> _Listed entries_:
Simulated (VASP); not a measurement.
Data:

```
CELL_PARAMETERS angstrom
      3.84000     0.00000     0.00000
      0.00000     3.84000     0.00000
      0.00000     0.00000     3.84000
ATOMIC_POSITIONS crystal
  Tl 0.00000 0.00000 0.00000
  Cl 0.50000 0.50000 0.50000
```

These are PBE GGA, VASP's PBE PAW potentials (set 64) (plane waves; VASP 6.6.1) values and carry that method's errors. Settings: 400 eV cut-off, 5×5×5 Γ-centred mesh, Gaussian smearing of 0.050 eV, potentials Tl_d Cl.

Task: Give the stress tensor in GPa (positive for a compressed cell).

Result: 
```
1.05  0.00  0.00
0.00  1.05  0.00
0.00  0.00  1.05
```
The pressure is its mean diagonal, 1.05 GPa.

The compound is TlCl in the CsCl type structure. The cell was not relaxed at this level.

> _Assigned task_: Nothing but the lines from the top of the entries above through the line with "The pressure is its mean diagonal, 1.05 GPa." should be set down, each exactly as written.

> _Reply_:
Simulated (VASP); not a measurement.
Data:

```
CELL_PARAMETERS angstrom
      3.84000     0.00000     0.00000
      0.00000     3.84000     0.00000
      0.00000     0.00000     3.84000
ATOMIC_POSITIONS crystal
  Tl 0.00000 0.00000 0.00000
  Cl 0.50000 0.50000 0.50000
```

These are PBE GGA, VASP's PBE PAW potentials (set 64) (plane waves; VASP 6.6.1) values and carry that method's errors. Settings: 400 eV cut-off, 5×5×5 Γ-centred mesh, Gaussian smearing of 0.050 eV, potentials Tl_d Cl.

Task: Give the stress tensor in GPa (positive for a compressed cell).

Result: 
```
1.05  0.00  0.00
0.00  1.05  0.00
0.00  0.00  1.05
```
The pressure is its mean diagonal, 1.05 GPa.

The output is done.